● Information
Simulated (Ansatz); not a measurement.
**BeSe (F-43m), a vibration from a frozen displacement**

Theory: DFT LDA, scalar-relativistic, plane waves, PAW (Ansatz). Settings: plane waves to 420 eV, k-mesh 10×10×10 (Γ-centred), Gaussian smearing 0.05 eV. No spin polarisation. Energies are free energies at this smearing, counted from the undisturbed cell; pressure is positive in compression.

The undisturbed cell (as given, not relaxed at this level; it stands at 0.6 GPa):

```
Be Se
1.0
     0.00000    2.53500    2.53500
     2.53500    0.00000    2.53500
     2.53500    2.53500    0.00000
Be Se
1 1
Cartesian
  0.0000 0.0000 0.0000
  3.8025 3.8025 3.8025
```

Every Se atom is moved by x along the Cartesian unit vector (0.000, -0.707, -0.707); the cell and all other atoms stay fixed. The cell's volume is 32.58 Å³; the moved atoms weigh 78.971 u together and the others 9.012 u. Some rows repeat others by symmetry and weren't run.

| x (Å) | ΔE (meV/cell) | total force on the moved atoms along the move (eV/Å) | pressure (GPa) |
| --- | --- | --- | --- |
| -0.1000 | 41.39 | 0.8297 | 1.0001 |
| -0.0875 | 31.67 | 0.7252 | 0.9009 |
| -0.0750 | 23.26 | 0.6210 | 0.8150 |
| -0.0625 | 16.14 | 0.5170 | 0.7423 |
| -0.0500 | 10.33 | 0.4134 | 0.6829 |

● Action item
Take the entries above and return only the lines from the one with "0.6210 | 0.8150 |" to the one with "0.5170 | 0.7423 |", both included, unchanged.

● Solution
| -0.0750 | 23.26 | 0.6210 | 0.8150 |
| -0.0625 | 16.14 | 0.5170 | 0.7423 |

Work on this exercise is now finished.